→ **BRIEF**:
Go to the line containing "Phonons of a" in the records below and print it and every following line exactly, on through the line containing "Q: Are there", then stop.

(EXTRACTED ENTRIES)

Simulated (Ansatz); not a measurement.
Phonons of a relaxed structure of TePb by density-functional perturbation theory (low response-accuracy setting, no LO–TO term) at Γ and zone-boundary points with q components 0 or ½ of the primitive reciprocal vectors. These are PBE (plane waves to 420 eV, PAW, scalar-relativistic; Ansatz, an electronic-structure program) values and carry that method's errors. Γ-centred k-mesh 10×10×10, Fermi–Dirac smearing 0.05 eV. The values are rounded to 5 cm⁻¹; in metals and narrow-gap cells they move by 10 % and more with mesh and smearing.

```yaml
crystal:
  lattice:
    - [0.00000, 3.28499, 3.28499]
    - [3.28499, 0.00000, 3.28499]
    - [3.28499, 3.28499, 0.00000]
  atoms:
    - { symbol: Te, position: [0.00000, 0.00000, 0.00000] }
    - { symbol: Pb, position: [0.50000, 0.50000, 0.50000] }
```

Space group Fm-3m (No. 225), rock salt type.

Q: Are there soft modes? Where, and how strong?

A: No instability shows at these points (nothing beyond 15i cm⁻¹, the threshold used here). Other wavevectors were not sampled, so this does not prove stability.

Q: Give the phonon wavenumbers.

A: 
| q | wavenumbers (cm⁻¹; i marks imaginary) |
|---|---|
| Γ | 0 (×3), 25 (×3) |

(End EXTRACTED ENTRIES)

→ **ANSWER AREA**:
Phonons of a relaxed structure of TePb by density-functional perturbation theory (low response-accuracy setting, no LO–TO term) at Γ and zone-boundary points with q components 0 or ½ of the primitive reciprocal vectors. These are PBE (plane waves to 420 eV, PAW, scalar-relativistic; Ansatz, an electronic-structure program) values and carry that method's errors. Γ-centred k-mesh 10×10×10, Fermi–Dirac smearing 0.05 eV. The values are rounded to 5 cm⁻¹; in metals and narrow-gap cells they move by 10 % and more with mesh and smearing.

```yaml
crystal:
  lattice:
    - [0.00000, 3.28499, 3.28499]
    - [3.28499, 0.00000, 3.28499]
    - [3.28499, 3.28499, 0.00000]
  atoms:
    - { symbol: Te, position: [0.00000, 0.00000, 0.00000] }
    - { symbol: Pb, position: [0.50000, 0.50000, 0.50000] }
```

Space group Fm-3m (No. 225), rock salt type.

Q: Are there soft modes? Where, and how strong?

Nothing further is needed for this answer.